Start of Block

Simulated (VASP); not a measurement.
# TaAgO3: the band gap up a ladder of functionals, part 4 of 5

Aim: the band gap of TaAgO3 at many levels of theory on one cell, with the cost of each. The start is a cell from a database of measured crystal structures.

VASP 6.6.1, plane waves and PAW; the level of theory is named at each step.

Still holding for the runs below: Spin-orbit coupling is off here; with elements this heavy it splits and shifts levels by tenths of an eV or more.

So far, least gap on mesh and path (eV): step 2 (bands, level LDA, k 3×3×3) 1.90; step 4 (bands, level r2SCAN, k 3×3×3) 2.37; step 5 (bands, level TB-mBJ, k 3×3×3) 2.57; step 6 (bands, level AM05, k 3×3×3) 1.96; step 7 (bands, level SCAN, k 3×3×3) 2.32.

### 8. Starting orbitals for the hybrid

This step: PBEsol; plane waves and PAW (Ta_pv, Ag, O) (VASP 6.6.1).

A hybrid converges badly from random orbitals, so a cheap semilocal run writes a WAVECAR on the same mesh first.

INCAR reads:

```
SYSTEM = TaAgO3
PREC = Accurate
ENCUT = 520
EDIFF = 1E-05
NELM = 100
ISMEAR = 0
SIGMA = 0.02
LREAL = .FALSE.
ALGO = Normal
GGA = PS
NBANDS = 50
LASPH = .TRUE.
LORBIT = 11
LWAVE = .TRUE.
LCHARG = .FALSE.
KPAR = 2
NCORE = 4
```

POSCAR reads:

End of Block

EXERCISE:
In the listing above, reproduce the first line and each one after it through the line that contains "### 8. Starting orbitals for the hybrid".

EXERCISE ANSWER:
Simulated (VASP); not a measurement.
# TaAgO3: the band gap up a ladder of functionals, part 4 of 5

Aim: the band gap of TaAgO3 at many levels of theory on one cell, with the cost of each. The start is a cell from a database of measured crystal structures.

VASP 6.6.1, plane waves and PAW; the level of theory is named at each step.

Still holding for the runs below: Spin-orbit coupling is off here; with elements this heavy it splits and shifts levels by tenths of an eV or more.

So far, least gap on mesh and path (eV): step 2 (bands, level LDA, k 3×3×3) 1.90; step 4 (bands, level r2SCAN, k 3×3×3) 2.37; step 5 (bands, level TB-mBJ, k 3×3×3) 2.57; step 6 (bands, level AM05, k 3×3×3) 1.96; step 7 (bands, level SCAN, k 3×3×3) 2.32.

### 8. Starting orbitals for the hybrid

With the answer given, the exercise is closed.